- **Assigned task**:
Set down exactly the lines in the records below that run from the line with "All values are" to the line with "Key: 1 = Ca+2, 2", inclusive, and nothing more.

☆ ☆ ☆ ☆
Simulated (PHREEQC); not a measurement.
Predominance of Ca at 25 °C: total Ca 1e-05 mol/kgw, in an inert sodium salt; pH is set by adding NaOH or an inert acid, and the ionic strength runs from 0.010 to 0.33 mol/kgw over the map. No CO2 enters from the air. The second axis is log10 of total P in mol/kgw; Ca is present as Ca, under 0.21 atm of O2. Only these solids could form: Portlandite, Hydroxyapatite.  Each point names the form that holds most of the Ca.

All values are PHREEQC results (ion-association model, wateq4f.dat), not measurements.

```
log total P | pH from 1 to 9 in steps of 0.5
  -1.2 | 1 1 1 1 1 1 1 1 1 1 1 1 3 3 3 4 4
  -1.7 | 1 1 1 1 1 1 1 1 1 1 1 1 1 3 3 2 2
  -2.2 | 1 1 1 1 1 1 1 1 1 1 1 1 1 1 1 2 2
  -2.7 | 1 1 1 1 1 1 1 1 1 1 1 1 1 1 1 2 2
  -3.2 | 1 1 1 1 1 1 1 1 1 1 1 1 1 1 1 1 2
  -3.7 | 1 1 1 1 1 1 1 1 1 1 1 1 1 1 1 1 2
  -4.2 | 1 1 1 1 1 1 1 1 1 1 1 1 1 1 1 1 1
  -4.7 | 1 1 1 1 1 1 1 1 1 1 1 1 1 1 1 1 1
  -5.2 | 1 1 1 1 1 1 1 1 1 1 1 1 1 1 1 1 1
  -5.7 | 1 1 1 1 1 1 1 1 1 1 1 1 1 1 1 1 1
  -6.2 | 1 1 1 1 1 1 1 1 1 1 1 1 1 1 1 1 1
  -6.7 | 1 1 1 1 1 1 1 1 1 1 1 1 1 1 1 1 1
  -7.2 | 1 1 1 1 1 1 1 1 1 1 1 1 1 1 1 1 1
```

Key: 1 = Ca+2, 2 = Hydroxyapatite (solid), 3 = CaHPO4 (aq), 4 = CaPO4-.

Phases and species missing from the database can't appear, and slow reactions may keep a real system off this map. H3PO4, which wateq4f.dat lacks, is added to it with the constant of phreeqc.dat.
☆ ☆ ☆ ☆

- **Exercise output**:
All values are PHREEQC results (ion-association model, wateq4f.dat), not measurements.

```
log total P | pH from 1 to 9 in steps of 0.5
  -1.2 | 1 1 1 1 1 1 1 1 1 1 1 1 3 3 3 4 4
  -1.7 | 1 1 1 1 1 1 1 1 1 1 1 1 1 3 3 2 2
  -2.2 | 1 1 1 1 1 1 1 1 1 1 1 1 1 1 1 2 2
  -2.7 | 1 1 1 1 1 1 1 1 1 1 1 1 1 1 1 2 2
  -3.2 | 1 1 1 1 1 1 1 1 1 1 1 1 1 1 1 1 2
  -3.7 | 1 1 1 1 1 1 1 1 1 1 1 1 1 1 1 1 2
  -4.2 | 1 1 1 1 1 1 1 1 1 1 1 1 1 1 1 1 1
  -4.7 | 1 1 1 1 1 1 1 1 1 1 1 1 1 1 1 1 1
  -5.2 | 1 1 1 1 1 1 1 1 1 1 1 1 1 1 1 1 1
  -5.7 | 1 1 1 1 1 1 1 1 1 1 1 1 1 1 1 1 1
  -6.2 | 1 1 1 1 1 1 1 1 1 1 1 1 1 1 1 1 1
  -6.7 | 1 1 1 1 1 1 1 1 1 1 1 1 1 1 1 1 1
  -7.2 | 1 1 1 1 1 1 1 1 1 1 1 1 1 1 1 1 1
```

Key: 1 = Ca+2, 2 = Hydroxyapatite (solid), 3 = CaHPO4 (aq), 4 = CaPO4-.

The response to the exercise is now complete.